══ DATASET
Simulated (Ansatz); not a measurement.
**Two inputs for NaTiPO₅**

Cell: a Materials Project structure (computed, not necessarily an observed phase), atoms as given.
════

ASSIGNMENT: Please retype all of the records above exactly as they are.

ANSWER SPACE:
Simulated (Ansatz); not a measurement.
**Two inputs for NaTiPO₅**

Cell: a Materials Project structure (computed, not necessarily an observed phase), atoms as given.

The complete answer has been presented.